Data excerpts:
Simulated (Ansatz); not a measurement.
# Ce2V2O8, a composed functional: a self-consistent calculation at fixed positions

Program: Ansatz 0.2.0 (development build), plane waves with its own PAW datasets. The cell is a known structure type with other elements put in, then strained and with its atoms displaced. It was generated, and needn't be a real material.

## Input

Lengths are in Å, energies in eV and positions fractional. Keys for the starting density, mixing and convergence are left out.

Requirement: Keeping every word in place, restate the entries above.

Answer section:
Simulated (Ansatz); not a measurement.
# Ce2V2O8, a composed functional: a self-consistent calculation at fixed positions

Program: Ansatz 0.2.0 (development build), plane waves with its own PAW datasets. The cell is a known structure type with other elements put in, then strained and with its atoms displaced. It was generated, and needn't be a real material.

## Input

Lengths are in Å, energies in eV and positions fractional. Keys for the starting density, mixing and convergence are left out.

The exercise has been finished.